## ACTION ITEM:
Return exactly those lines of the material below that fall between the line holding "Computed with Ansatz" and the line holding "## 2. Script", inclusive.

[Start of Attachment]
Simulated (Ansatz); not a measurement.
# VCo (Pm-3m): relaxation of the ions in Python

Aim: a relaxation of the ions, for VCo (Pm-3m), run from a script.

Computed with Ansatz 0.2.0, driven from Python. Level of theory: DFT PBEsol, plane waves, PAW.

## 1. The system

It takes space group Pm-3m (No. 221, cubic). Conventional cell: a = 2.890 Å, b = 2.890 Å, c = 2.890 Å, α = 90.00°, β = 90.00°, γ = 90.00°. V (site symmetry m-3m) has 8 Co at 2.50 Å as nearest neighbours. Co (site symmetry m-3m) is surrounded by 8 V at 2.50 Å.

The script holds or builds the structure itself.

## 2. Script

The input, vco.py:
[End of Attachment]

## WRITTEN SOLUTION:
Computed with Ansatz 0.2.0, driven from Python. Level of theory: DFT PBEsol, plane waves, PAW.

## 1. The system

It takes space group Pm-3m (No. 221, cubic). Conventional cell: a = 2.890 Å, b = 2.890 Å, c = 2.890 Å, α = 90.00°, β = 90.00°, γ = 90.00°. V (site symmetry m-3m) has 8 Co at 2.50 Å as nearest neighbours. Co (site symmetry m-3m) is surrounded by 8 V at 2.50 Å.

The script holds or builds the structure itself.

## 2. Script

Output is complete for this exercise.